Exercise: In the reply, include exactly the lines of the entries below from the first to the line with "# TeWS monolayer, Janus: energy", that line included.

▬▬▬▬▬▬▬▬▬▬
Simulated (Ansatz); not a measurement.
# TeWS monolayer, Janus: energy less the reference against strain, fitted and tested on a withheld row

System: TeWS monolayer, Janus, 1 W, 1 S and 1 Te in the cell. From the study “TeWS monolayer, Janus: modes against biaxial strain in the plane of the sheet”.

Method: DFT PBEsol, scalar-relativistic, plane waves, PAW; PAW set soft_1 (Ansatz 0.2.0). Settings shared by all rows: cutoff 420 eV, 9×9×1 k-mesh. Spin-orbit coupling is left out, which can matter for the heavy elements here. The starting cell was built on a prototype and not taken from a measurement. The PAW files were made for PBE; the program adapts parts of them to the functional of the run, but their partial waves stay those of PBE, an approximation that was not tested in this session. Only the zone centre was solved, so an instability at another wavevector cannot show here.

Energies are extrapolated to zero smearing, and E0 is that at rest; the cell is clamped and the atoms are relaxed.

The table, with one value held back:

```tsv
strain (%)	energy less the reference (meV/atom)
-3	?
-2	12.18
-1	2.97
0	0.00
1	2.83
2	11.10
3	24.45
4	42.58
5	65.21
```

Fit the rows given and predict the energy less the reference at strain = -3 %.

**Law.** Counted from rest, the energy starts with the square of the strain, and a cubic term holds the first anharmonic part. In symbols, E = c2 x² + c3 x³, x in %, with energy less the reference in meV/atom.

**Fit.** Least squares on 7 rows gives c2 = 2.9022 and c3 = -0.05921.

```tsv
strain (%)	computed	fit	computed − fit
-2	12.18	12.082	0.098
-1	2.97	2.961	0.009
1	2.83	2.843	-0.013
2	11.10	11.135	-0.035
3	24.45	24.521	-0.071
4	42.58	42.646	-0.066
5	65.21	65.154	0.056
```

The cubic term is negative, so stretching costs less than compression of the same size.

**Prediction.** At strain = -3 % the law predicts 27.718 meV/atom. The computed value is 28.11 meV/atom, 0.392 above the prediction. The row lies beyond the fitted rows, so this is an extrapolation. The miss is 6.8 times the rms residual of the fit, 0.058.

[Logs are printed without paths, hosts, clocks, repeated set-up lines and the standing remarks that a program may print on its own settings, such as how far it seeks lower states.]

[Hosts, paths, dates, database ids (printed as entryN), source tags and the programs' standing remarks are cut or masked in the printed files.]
▬▬▬▬▬▬▬▬▬▬

Your response:
Simulated (Ansatz); not a measurement.
# TeWS monolayer, Janus: energy less the reference against strain, fitted and tested on a withheld row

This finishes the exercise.